Raw data –
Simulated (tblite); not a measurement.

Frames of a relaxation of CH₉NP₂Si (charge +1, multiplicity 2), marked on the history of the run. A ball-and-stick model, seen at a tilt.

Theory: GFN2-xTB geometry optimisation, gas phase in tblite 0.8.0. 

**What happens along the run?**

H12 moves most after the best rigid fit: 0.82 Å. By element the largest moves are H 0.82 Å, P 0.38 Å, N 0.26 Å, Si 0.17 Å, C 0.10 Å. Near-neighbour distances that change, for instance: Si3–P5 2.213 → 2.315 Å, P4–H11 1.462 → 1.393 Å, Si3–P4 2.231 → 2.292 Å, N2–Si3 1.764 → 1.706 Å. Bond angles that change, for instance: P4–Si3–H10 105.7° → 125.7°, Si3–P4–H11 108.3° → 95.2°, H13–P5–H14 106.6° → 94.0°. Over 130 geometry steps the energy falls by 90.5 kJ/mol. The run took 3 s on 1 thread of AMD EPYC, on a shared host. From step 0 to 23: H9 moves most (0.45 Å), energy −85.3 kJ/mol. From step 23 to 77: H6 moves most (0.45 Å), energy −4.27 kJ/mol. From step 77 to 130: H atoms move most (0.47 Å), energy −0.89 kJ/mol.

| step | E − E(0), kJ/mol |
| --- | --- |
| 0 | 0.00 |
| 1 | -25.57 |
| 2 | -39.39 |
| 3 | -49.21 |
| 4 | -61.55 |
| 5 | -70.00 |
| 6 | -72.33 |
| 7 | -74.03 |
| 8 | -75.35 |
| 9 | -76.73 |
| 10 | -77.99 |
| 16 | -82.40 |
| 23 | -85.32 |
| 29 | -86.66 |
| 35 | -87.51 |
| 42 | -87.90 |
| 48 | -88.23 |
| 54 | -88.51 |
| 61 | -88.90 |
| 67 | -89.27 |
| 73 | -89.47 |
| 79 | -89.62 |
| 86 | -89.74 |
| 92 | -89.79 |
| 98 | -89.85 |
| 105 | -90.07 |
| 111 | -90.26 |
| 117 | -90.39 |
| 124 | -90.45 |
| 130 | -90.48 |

Assigned task –
Above are some records; copy exactly the lines from the one with "35 | -87.51 |" through the one with "124 | -90.45 |", both included, and no others.

Task result –
| 35 | -87.51 |
| 42 | -87.90 |
| 48 | -88.23 |
| 54 | -88.51 |
| 61 | -88.90 |
| 67 | -89.27 |
| 73 | -89.47 |
| 79 | -89.62 |
| 86 | -89.74 |
| 92 | -89.79 |
| 98 | -89.85 |
| 105 | -90.07 |
| 111 | -90.26 |
| 117 | -90.39 |
| 124 | -90.45 |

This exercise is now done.